**MATERIAL SUPPLIED**
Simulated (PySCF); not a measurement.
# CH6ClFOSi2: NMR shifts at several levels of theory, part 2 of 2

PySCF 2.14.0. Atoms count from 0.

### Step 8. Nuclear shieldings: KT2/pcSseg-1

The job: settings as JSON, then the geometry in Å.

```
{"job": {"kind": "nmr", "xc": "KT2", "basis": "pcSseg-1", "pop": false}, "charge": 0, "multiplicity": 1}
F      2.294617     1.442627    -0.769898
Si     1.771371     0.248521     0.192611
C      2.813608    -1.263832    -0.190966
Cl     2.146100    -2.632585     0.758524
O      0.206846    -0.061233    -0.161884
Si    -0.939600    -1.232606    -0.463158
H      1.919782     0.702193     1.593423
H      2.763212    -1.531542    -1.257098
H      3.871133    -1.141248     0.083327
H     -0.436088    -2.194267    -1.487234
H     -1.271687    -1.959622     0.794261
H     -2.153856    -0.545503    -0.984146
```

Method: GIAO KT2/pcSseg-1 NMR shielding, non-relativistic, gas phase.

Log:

**WORK ITEM**
Once the line containing "Method: GIAO KT2/pcSseg-1" has been written out, please stop; every line before it, back to the first line of the records above, should be given exactly.

**ANSWER SPACE**
Simulated (PySCF); not a measurement.
# CH6ClFOSi2: NMR shifts at several levels of theory, part 2 of 2

PySCF 2.14.0. Atoms count from 0.

### Step 8. Nuclear shieldings: KT2/pcSseg-1

The job: settings as JSON, then the geometry in Å.

```
{"job": {"kind": "nmr", "xc": "KT2", "basis": "pcSseg-1", "pop": false}, "charge": 0, "multiplicity": 1}
F      2.294617     1.442627    -0.769898
Si     1.771371     0.248521     0.192611
C      2.813608    -1.263832    -0.190966
Cl     2.146100    -2.632585     0.758524
O      0.206846    -0.061233    -0.161884
Si    -0.939600    -1.232606    -0.463158
H      1.919782     0.702193     1.593423
H      2.763212    -1.531542    -1.257098
H      3.871133    -1.141248     0.083327
H     -0.436088    -2.194267    -1.487234
H     -1.271687    -1.959622     0.794261
H     -2.153856    -0.545503    -0.984146
```

Method: GIAO KT2/pcSseg-1 NMR shielding, non-relativistic, gas phase.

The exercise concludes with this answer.